Record set:
[Start of section]

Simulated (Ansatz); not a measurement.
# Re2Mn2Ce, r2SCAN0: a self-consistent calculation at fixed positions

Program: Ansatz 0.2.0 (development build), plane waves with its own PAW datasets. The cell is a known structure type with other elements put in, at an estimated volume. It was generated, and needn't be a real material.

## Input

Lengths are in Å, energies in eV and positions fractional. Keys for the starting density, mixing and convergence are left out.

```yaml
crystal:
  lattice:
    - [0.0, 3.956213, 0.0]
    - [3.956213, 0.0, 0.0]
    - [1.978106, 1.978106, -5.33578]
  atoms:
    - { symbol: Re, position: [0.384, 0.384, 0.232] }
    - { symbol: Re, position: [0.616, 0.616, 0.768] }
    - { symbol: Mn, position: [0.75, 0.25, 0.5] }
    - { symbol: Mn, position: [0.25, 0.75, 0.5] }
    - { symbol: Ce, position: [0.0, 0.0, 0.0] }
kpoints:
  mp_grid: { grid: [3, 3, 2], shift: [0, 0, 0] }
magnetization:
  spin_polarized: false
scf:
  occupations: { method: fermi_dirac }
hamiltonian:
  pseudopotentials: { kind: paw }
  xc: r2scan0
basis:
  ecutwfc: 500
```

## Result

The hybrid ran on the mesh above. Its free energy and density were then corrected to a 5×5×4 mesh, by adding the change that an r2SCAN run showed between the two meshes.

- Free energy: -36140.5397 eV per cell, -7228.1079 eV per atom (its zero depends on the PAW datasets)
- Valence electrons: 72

[End of section]

Task item: Return all entries exactly.

Exercise response:
Simulated (Ansatz); not a measurement.
# Re2Mn2Ce, r2SCAN0: a self-consistent calculation at fixed positions

Program: Ansatz 0.2.0 (development build), plane waves with its own PAW datasets. The cell is a known structure type with other elements put in, at an estimated volume. It was generated, and needn't be a real material.

## Input

Lengths are in Å, energies in eV and positions fractional. Keys for the starting density, mixing and convergence are left out.

```yaml
crystal:
  lattice:
    - [0.0, 3.956213, 0.0]
    - [3.956213, 0.0, 0.0]
    - [1.978106, 1.978106, -5.33578]
  atoms:
    - { symbol: Re, position: [0.384, 0.384, 0.232] }
    - { symbol: Re, position: [0.616, 0.616, 0.768] }
    - { symbol: Mn, position: [0.75, 0.25, 0.5] }
    - { symbol: Mn, position: [0.25, 0.75, 0.5] }
    - { symbol: Ce, position: [0.0, 0.0, 0.0] }
kpoints:
  mp_grid: { grid: [3, 3, 2], shift: [0, 0, 0] }
magnetization:
  spin_polarized: false
scf:
  occupations: { method: fermi_dirac }
hamiltonian:
  pseudopotentials: { kind: paw }
  xc: r2scan0
basis:
  ecutwfc: 500
```

## Result

The hybrid ran on the mesh above. Its free energy and density were then corrected to a 5×5×4 mesh, by adding the change that an r2SCAN run showed between the two meshes.

- Free energy: -36140.5397 eV per cell, -7228.1079 eV per atom (its zero depends on the PAW datasets)
- Valence electrons: 72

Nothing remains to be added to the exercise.